::::::::
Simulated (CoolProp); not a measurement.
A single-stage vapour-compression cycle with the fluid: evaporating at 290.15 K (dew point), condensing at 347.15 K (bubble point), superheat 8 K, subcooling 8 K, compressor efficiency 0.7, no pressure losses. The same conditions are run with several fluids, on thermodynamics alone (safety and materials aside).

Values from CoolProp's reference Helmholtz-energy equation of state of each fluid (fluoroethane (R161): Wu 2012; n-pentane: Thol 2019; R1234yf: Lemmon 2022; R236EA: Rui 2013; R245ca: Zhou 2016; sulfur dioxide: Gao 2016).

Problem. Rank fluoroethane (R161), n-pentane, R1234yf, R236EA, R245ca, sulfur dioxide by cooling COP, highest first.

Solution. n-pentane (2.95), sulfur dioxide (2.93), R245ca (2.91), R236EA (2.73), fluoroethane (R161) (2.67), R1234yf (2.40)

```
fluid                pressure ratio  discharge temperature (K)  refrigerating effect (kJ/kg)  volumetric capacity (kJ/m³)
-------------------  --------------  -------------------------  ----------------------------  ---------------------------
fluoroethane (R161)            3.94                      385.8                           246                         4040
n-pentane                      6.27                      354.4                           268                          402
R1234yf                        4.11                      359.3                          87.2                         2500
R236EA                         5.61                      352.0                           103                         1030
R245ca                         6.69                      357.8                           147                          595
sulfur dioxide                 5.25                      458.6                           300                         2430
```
::::::::

Restate the listing exactly, starting at its first line and ending at the line where "A single-stage vapour-compression" occurs; include both and no other lines.

Simulated (CoolProp); not a measurement.
A single-stage vapour-compression cycle with the fluid: evaporating at 290.15 K (dew point), condensing at 347.15 K (bubble point), superheat 8 K, subcooling 8 K, compressor efficiency 0.7, no pressure losses. The same conditions are run with several fluids, on thermodynamics alone (safety and materials aside).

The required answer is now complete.